━━━

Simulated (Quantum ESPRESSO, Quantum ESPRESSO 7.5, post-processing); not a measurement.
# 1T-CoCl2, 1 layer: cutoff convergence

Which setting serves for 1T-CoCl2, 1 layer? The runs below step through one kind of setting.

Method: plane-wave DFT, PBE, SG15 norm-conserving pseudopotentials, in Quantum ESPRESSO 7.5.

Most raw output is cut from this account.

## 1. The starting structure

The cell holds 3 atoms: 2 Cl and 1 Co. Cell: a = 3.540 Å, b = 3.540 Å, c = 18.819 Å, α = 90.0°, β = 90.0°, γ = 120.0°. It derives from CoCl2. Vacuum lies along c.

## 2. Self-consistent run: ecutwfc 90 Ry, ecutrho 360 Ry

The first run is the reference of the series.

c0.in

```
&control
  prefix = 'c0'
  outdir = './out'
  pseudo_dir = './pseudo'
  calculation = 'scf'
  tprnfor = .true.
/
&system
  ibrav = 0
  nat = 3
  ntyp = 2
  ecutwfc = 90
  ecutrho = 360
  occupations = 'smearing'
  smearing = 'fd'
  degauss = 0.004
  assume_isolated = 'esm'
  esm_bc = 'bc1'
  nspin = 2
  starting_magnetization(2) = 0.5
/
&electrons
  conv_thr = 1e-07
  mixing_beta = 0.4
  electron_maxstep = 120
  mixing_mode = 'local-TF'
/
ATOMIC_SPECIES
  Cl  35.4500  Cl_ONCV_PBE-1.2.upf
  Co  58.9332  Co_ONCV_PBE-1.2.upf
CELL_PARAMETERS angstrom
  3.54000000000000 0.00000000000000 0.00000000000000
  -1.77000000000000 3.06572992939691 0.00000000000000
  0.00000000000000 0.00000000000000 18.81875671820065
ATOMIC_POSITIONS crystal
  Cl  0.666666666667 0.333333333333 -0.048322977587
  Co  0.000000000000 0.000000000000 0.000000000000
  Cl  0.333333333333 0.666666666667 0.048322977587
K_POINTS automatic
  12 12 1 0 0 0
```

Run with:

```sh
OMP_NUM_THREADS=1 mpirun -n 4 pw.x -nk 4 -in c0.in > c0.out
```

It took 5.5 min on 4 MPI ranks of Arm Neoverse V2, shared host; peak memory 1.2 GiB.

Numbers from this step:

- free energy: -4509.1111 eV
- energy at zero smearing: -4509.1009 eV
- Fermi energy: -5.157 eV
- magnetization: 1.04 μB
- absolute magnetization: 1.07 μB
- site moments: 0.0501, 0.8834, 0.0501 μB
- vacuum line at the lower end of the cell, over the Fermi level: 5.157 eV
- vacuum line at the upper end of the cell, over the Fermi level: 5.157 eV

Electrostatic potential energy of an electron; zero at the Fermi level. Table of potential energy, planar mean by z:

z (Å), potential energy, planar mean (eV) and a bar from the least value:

━━━

WORK REQUEST: From the data above, return every line from the line that has "- site moments: 0.0501, 0.8834, 0.0501 μB" up to and including the line that has "Electrostatic potential energy", exactly.

YOUR RESPONSE:
- site moments: 0.0501, 0.8834, 0.0501 μB
- vacuum line at the lower end of the cell, over the Fermi level: 5.157 eV
- vacuum line at the upper end of the cell, over the Fermi level: 5.157 eV

Electrostatic potential energy of an electron; zero at the Fermi level. Table of potential energy, planar mean by z:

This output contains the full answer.